### SUPPLIED DATA
────────────────────────────────────────

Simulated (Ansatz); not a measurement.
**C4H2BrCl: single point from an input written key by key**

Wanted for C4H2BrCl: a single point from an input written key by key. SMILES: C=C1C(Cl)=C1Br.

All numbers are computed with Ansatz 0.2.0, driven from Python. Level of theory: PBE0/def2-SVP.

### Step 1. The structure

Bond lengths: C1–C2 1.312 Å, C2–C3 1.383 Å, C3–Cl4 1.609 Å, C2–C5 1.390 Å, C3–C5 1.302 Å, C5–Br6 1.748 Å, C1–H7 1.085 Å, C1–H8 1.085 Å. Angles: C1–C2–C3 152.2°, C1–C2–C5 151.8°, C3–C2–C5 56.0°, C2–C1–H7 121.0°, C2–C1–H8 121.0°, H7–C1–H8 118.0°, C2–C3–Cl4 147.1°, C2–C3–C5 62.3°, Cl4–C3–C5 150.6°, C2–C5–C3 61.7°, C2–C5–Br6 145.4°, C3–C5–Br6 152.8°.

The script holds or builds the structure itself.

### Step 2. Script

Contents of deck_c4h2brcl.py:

────────────────────────────────────────

Every word of every entry must be returned as it appears.

Simulated (Ansatz); not a measurement.
**C4H2BrCl: single point from an input written key by key**

Wanted for C4H2BrCl: a single point from an input written key by key. SMILES: C=C1C(Cl)=C1Br.

All numbers are computed with Ansatz 0.2.0, driven from Python. Level of theory: PBE0/def2-SVP.

### Step 1. The structure

Bond lengths: C1–C2 1.312 Å, C2–C3 1.383 Å, C3–Cl4 1.609 Å, C2–C5 1.390 Å, C3–C5 1.302 Å, C5–Br6 1.748 Å, C1–H7 1.085 Å, C1–H8 1.085 Å. Angles: C1–C2–C3 152.2°, C1–C2–C5 151.8°, C3–C2–C5 56.0°, C2–C1–H7 121.0°, C2–C1–H8 121.0°, H7–C1–H8 118.0°, C2–C3–Cl4 147.1°, C2–C3–C5 62.3°, Cl4–C3–C5 150.6°, C2–C5–C3 61.7°, C2–C5–Br6 145.4°, C3–C5–Br6 152.8°.

The script holds or builds the structure itself.

### Step 2. Script

Contents of deck_c4h2brcl.py:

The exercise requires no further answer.